Action item >> Reproduce the records exactly through the line with "1.987 eV/Å.".

[[ Entries shown, beginning ]]

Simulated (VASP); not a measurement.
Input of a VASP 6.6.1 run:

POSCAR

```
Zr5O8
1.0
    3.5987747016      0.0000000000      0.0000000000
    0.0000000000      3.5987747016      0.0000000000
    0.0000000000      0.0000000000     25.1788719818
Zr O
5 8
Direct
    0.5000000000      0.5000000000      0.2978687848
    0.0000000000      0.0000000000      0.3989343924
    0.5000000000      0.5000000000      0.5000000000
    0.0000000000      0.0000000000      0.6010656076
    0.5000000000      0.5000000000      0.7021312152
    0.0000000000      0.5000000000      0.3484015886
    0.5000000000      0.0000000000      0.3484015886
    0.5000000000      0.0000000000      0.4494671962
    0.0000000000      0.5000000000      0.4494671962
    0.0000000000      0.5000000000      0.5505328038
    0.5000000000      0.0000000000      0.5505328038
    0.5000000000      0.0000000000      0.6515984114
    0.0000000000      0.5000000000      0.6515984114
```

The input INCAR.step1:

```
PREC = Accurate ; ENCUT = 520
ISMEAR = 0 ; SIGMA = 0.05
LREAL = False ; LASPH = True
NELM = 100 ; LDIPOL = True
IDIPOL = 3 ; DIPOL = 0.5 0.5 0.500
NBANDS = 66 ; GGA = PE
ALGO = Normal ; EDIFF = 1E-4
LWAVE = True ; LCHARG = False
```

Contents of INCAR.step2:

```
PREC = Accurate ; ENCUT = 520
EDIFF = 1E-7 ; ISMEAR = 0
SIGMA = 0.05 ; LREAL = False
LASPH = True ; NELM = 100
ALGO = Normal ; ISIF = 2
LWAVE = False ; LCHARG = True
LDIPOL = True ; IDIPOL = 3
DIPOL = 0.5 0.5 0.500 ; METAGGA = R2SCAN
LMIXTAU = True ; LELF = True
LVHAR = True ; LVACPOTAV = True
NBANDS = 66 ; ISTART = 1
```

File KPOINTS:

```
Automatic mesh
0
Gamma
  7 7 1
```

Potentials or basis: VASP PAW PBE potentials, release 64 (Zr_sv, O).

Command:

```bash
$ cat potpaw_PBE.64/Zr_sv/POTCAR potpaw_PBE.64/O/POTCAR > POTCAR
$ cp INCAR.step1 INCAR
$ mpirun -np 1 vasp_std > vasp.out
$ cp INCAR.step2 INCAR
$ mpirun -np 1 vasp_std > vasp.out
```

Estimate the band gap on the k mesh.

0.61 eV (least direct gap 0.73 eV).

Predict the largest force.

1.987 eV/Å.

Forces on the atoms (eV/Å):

[[ Entries shown, end ]]

Exercise solution >>
Simulated (VASP); not a measurement.
Input of a VASP 6.6.1 run:

POSCAR

```
Zr5O8
1.0
    3.5987747016      0.0000000000      0.0000000000
    0.0000000000      3.5987747016      0.0000000000
    0.0000000000      0.0000000000     25.1788719818
Zr O
5 8
Direct
    0.5000000000      0.5000000000      0.2978687848
    0.0000000000      0.0000000000      0.3989343924
    0.5000000000      0.5000000000      0.5000000000
    0.0000000000      0.0000000000      0.6010656076
    0.5000000000      0.5000000000      0.7021312152
    0.0000000000      0.5000000000      0.3484015886
    0.5000000000      0.0000000000      0.3484015886
    0.5000000000      0.0000000000      0.4494671962
    0.0000000000      0.5000000000      0.4494671962
    0.0000000000      0.5000000000      0.5505328038
    0.5000000000      0.0000000000      0.5505328038
    0.5000000000      0.0000000000      0.6515984114
    0.0000000000      0.5000000000      0.6515984114
```

The input INCAR.step1:

```
PREC = Accurate ; ENCUT = 520
ISMEAR = 0 ; SIGMA = 0.05
LREAL = False ; LASPH = True
NELM = 100 ; LDIPOL = True
IDIPOL = 3 ; DIPOL = 0.5 0.5 0.500
NBANDS = 66 ; GGA = PE
ALGO = Normal ; EDIFF = 1E-4
LWAVE = True ; LCHARG = False
```

Contents of INCAR.step2:

```
PREC = Accurate ; ENCUT = 520
EDIFF = 1E-7 ; ISMEAR = 0
SIGMA = 0.05 ; LREAL = False
LASPH = True ; NELM = 100
ALGO = Normal ; ISIF = 2
LWAVE = False ; LCHARG = True
LDIPOL = True ; IDIPOL = 3
DIPOL = 0.5 0.5 0.500 ; METAGGA = R2SCAN
LMIXTAU = True ; LELF = True
LVHAR = True ; LVACPOTAV = True
NBANDS = 66 ; ISTART = 1
```

File KPOINTS:

```
Automatic mesh
0
Gamma
  7 7 1
```

Potentials or basis: VASP PAW PBE potentials, release 64 (Zr_sv, O).

Command:

```bash
$ cat potpaw_PBE.64/Zr_sv/POTCAR potpaw_PBE.64/O/POTCAR > POTCAR
$ cp INCAR.step1 INCAR
$ mpirun -np 1 vasp_std > vasp.out
$ cp INCAR.step2 INCAR
$ mpirun -np 1 vasp_std > vasp.out
```

Estimate the band gap on the k mesh.

0.61 eV (least direct gap 0.73 eV).

Predict the largest force.

1.987 eV/Å.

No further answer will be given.